> **Work task**
From first line to last, output the records below exactly.

> **Record excerpts**
== == ==
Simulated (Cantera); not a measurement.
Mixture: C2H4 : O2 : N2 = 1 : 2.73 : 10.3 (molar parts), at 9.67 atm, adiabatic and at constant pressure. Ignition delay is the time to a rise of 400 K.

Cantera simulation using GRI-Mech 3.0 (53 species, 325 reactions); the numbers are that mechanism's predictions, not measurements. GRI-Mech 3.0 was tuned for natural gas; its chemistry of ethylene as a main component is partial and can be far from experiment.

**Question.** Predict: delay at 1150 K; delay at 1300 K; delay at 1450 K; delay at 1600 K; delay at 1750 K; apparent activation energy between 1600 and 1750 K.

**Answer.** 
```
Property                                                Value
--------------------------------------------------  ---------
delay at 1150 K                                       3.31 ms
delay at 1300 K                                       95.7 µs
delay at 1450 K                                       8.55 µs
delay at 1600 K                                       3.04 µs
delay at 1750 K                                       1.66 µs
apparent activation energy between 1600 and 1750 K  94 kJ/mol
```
== == ==

> **Answer section**
Simulated (Cantera); not a measurement.
Mixture: C2H4 : O2 : N2 = 1 : 2.73 : 10.3 (molar parts), at 9.67 atm, adiabatic and at constant pressure. Ignition delay is the time to a rise of 400 K.

Cantera simulation using GRI-Mech 3.0 (53 species, 325 reactions); the numbers are that mechanism's predictions, not measurements. GRI-Mech 3.0 was tuned for natural gas; its chemistry of ethylene as a main component is partial and can be far from experiment.

**Question.** Predict: delay at 1150 K; delay at 1300 K; delay at 1450 K; delay at 1600 K; delay at 1750 K; apparent activation energy between 1600 and 1750 K.

**Answer.** 
```
Property                                                Value
--------------------------------------------------  ---------
delay at 1150 K                                       3.31 ms
delay at 1300 K                                       95.7 µs
delay at 1450 K                                       8.55 µs
delay at 1600 K                                       3.04 µs
delay at 1750 K                                       1.66 µs
apparent activation energy between 1600 and 1750 K  94 kJ/mol
```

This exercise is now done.